* [Work item]
Would you print every entry exactly as it appears?

Top of Data to examine

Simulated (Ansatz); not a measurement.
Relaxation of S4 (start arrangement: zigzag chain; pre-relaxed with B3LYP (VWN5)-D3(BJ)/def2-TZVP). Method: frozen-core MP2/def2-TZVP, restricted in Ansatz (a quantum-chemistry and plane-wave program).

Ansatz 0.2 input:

Bottom of Data to examine

* [Written solution]
Simulated (Ansatz); not a measurement.
Relaxation of S4 (start arrangement: zigzag chain; pre-relaxed with B3LYP (VWN5)-D3(BJ)/def2-TZVP). Method: frozen-core MP2/def2-TZVP, restricted in Ansatz (a quantum-chemistry and plane-wave program).

Ansatz 0.2 input:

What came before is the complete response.